• _ASSIGNMENT_: When the line containing "Lengths are in" appears in the entries below, begin printing there and stop after the line containing "- Free energy: -7007.1779"; print each of those lines exactly and no other line.

• _THE DATA_:
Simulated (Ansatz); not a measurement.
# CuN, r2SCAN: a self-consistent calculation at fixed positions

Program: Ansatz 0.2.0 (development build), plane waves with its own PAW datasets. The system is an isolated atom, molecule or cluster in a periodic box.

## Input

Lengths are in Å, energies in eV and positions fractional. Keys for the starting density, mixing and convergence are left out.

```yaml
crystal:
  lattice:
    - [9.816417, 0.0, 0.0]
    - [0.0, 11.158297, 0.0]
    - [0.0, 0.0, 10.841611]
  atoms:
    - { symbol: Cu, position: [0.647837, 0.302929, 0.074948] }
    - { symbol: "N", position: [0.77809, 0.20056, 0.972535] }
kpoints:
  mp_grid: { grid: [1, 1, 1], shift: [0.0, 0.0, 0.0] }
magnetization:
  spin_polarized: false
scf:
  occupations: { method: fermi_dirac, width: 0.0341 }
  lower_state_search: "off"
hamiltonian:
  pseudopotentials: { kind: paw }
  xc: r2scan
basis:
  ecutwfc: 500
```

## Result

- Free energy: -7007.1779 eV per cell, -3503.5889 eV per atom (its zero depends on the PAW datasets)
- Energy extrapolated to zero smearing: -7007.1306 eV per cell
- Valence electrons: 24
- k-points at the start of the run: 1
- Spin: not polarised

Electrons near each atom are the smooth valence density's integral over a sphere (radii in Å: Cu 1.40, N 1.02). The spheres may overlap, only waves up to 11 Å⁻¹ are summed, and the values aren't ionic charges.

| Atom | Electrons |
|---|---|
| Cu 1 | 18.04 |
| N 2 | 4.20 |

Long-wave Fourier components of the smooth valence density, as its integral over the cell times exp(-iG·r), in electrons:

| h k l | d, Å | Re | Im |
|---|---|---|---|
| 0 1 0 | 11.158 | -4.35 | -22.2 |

• _RESPONSE BOX_:
Lengths are in Å, energies in eV and positions fractional. Keys for the starting density, mixing and convergence are left out.

```yaml
crystal:
  lattice:
    - [9.816417, 0.0, 0.0]
    - [0.0, 11.158297, 0.0]
    - [0.0, 0.0, 10.841611]
  atoms:
    - { symbol: Cu, position: [0.647837, 0.302929, 0.074948] }
    - { symbol: "N", position: [0.77809, 0.20056, 0.972535] }
kpoints:
  mp_grid: { grid: [1, 1, 1], shift: [0.0, 0.0, 0.0] }
magnetization:
  spin_polarized: false
scf:
  occupations: { method: fermi_dirac, width: 0.0341 }
  lower_state_search: "off"
hamiltonian:
  pseudopotentials: { kind: paw }
  xc: r2scan
basis:
  ecutwfc: 500
```

## Result

- Free energy: -7007.1779 eV per cell, -3503.5889 eV per atom (its zero depends on the PAW datasets)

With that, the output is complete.